Write out every entry exactly as it stands.

#### Information supplied ####

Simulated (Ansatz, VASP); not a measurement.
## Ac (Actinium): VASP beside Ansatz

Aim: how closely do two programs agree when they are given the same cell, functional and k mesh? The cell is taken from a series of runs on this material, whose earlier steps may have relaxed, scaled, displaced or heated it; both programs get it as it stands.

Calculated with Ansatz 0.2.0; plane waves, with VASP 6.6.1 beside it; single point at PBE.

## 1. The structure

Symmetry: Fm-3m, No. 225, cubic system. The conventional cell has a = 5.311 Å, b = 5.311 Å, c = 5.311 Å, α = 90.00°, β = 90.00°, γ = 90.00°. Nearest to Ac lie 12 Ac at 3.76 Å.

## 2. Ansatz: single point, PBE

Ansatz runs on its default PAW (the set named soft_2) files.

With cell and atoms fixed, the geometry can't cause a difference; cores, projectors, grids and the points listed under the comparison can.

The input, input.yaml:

####

--- Exercise solution ---
Simulated (Ansatz, VASP); not a measurement.
## Ac (Actinium): VASP beside Ansatz

Aim: how closely do two programs agree when they are given the same cell, functional and k mesh? The cell is taken from a series of runs on this material, whose earlier steps may have relaxed, scaled, displaced or heated it; both programs get it as it stands.

Calculated with Ansatz 0.2.0; plane waves, with VASP 6.6.1 beside it; single point at PBE.

## 1. The structure

Symmetry: Fm-3m, No. 225, cubic system. The conventional cell has a = 5.311 Å, b = 5.311 Å, c = 5.311 Å, α = 90.00°, β = 90.00°, γ = 90.00°. Nearest to Ac lie 12 Ac at 3.76 Å.

## 2. Ansatz: single point, PBE

Ansatz runs on its default PAW (the set named soft_2) files.

With cell and atoms fixed, the geometry can't cause a difference; cores, projectors, grids and the points listed under the comparison can.

The input, input.yaml:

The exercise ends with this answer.